## REQUIREMENT
For this listing, the lines between the one holding "Potentials or basis: VASP" and the one holding "(2) 0.769 eV/Å.", inclusive, must be set down exactly.

== Segment start ==

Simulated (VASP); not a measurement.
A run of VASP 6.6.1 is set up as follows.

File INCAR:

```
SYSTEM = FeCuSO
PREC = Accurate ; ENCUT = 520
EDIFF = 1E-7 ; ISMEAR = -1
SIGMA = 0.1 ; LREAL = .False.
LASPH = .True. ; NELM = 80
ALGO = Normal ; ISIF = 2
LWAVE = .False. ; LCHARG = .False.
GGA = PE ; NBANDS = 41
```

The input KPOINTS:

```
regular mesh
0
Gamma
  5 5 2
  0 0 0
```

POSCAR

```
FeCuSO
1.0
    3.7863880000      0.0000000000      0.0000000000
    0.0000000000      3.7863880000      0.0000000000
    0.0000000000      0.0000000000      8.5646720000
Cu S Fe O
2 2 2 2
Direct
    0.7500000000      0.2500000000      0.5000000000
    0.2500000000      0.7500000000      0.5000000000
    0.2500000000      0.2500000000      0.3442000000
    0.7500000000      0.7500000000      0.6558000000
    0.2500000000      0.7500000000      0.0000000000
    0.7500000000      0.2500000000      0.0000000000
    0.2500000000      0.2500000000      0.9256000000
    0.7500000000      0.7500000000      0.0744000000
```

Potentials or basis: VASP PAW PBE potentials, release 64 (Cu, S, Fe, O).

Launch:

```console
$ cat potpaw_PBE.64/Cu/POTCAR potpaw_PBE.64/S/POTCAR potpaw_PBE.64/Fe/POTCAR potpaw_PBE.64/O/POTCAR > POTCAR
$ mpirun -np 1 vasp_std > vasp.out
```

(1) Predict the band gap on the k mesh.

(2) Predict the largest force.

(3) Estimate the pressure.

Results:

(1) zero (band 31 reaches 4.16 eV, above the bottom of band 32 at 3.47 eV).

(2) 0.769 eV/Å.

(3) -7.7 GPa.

== Segment end ==

## EXERCISE RESPONSE
Potentials or basis: VASP PAW PBE potentials, release 64 (Cu, S, Fe, O).

Launch:

```console
$ cat potpaw_PBE.64/Cu/POTCAR potpaw_PBE.64/S/POTCAR potpaw_PBE.64/Fe/POTCAR potpaw_PBE.64/O/POTCAR > POTCAR
$ mpirun -np 1 vasp_std > vasp.out
```

(1) Predict the band gap on the k mesh.

(2) Predict the largest force.

(3) Estimate the pressure.

Results:

(1) zero (band 31 reaches 4.16 eV, above the bottom of band 32 at 3.47 eV).

(2) 0.769 eV/Å.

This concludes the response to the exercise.